[Start of section]

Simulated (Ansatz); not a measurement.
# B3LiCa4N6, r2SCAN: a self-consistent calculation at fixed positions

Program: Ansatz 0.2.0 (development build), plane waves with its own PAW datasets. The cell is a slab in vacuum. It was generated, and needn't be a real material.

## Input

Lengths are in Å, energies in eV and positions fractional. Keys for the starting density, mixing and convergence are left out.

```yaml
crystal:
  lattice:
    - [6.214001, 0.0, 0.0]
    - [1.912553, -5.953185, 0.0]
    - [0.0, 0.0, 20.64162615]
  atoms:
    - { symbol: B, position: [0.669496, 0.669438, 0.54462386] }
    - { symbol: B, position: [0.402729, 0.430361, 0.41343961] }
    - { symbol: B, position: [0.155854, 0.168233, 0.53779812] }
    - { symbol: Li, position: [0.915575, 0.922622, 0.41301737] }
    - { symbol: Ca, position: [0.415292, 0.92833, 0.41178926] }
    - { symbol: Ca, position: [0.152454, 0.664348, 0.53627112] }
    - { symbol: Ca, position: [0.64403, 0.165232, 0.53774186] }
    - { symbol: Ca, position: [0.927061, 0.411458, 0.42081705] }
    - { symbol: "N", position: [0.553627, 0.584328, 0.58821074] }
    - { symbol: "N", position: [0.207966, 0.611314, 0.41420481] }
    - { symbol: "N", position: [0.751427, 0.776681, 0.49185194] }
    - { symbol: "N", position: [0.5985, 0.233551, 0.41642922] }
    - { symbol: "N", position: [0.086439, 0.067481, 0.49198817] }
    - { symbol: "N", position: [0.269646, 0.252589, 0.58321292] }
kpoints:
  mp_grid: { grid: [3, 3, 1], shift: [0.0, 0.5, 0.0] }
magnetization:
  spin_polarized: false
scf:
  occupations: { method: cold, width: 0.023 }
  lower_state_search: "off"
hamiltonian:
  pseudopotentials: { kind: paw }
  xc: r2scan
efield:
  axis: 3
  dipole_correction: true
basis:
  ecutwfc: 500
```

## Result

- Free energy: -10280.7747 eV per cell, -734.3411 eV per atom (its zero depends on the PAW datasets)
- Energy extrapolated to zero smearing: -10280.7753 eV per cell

[End of section]

- **Requirement**: In the records above, find the line containing "- Free energy: -10280.7747" and restate word for word every line from the first through that one.

- **Answer box**:
Simulated (Ansatz); not a measurement.
# B3LiCa4N6, r2SCAN: a self-consistent calculation at fixed positions

Program: Ansatz 0.2.0 (development build), plane waves with its own PAW datasets. The cell is a slab in vacuum. It was generated, and needn't be a real material.

## Input

Lengths are in Å, energies in eV and positions fractional. Keys for the starting density, mixing and convergence are left out.

```yaml
crystal:
  lattice:
    - [6.214001, 0.0, 0.0]
    - [1.912553, -5.953185, 0.0]
    - [0.0, 0.0, 20.64162615]
  atoms:
    - { symbol: B, position: [0.669496, 0.669438, 0.54462386] }
    - { symbol: B, position: [0.402729, 0.430361, 0.41343961] }
    - { symbol: B, position: [0.155854, 0.168233, 0.53779812] }
    - { symbol: Li, position: [0.915575, 0.922622, 0.41301737] }
    - { symbol: Ca, position: [0.415292, 0.92833, 0.41178926] }
    - { symbol: Ca, position: [0.152454, 0.664348, 0.53627112] }
    - { symbol: Ca, position: [0.64403, 0.165232, 0.53774186] }
    - { symbol: Ca, position: [0.927061, 0.411458, 0.42081705] }
    - { symbol: "N", position: [0.553627, 0.584328, 0.58821074] }
    - { symbol: "N", position: [0.207966, 0.611314, 0.41420481] }
    - { symbol: "N", position: [0.751427, 0.776681, 0.49185194] }
    - { symbol: "N", position: [0.5985, 0.233551, 0.41642922] }
    - { symbol: "N", position: [0.086439, 0.067481, 0.49198817] }
    - { symbol: "N", position: [0.269646, 0.252589, 0.58321292] }
kpoints:
  mp_grid: { grid: [3, 3, 1], shift: [0.0, 0.5, 0.0] }
magnetization:
  spin_polarized: false
scf:
  occupations: { method: cold, width: 0.023 }
  lower_state_search: "off"
hamiltonian:
  pseudopotentials: { kind: paw }
  xc: r2scan
efield:
  axis: 3
  dipole_correction: true
basis:
  ecutwfc: 500
```

## Result

- Free energy: -10280.7747 eV per cell, -734.3411 eV per atom (its zero depends on the PAW datasets)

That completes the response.